::: LISTED ENTRIES
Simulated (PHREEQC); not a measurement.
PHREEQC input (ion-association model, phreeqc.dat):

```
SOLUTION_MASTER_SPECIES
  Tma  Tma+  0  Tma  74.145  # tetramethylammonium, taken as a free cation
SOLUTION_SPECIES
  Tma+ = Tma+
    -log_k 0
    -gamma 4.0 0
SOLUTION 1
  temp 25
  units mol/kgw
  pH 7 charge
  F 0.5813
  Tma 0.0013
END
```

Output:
::::::

Each record must be copied out exactly and in full.

TASK SOLUTION:
Simulated (PHREEQC); not a measurement.
PHREEQC input (ion-association model, phreeqc.dat):

```
SOLUTION_MASTER_SPECIES
  Tma  Tma+  0  Tma  74.145  # tetramethylammonium, taken as a free cation
SOLUTION_SPECIES
  Tma+ = Tma+
    -log_k 0
    -gamma 4.0 0
SOLUTION 1
  temp 25
  units mol/kgw
  pH 7 charge
  F 0.5813
  Tma 0.0013
END
```

Output:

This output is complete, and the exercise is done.